• EXERCISE:
Would you print the records as they stand, down to the last character?

• GIVEN RECORDS:
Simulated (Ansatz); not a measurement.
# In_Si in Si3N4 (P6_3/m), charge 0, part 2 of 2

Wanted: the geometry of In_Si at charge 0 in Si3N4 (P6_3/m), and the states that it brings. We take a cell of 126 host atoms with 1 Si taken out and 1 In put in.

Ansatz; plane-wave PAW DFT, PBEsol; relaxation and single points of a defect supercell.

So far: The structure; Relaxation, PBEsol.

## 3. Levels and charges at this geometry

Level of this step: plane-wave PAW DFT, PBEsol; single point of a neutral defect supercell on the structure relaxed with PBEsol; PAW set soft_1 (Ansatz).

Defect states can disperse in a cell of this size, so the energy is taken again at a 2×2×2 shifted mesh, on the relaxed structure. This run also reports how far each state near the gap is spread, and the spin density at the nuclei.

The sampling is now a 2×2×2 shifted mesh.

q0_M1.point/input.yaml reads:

• ANSWER SECTION:
Simulated (Ansatz); not a measurement.
# In_Si in Si3N4 (P6_3/m), charge 0, part 2 of 2

Wanted: the geometry of In_Si at charge 0 in Si3N4 (P6_3/m), and the states that it brings. We take a cell of 126 host atoms with 1 Si taken out and 1 In put in.

Ansatz; plane-wave PAW DFT, PBEsol; relaxation and single points of a defect supercell.

So far: The structure; Relaxation, PBEsol.

## 3. Levels and charges at this geometry

Level of this step: plane-wave PAW DFT, PBEsol; single point of a neutral defect supercell on the structure relaxed with PBEsol; PAW set soft_1 (Ansatz).

Defect states can disperse in a cell of this size, so the energy is taken again at a 2×2×2 shifted mesh, on the relaxed structure. This run also reports how far each state near the gap is spread, and the spin density at the nuclei.

The sampling is now a 2×2×2 shifted mesh.

q0_M1.point/input.yaml reads:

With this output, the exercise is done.